> Requirement: Output each entry verbatim.

> Stored data:
※ ※ ※

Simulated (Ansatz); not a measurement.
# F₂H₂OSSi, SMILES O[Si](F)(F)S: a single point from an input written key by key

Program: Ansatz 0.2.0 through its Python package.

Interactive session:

※ ※ ※

> Result:
Simulated (Ansatz); not a measurement.
# F₂H₂OSSi, SMILES O[Si](F)(F)S: a single point from an input written key by key

Program: Ansatz 0.2.0 through its Python package.

Interactive session:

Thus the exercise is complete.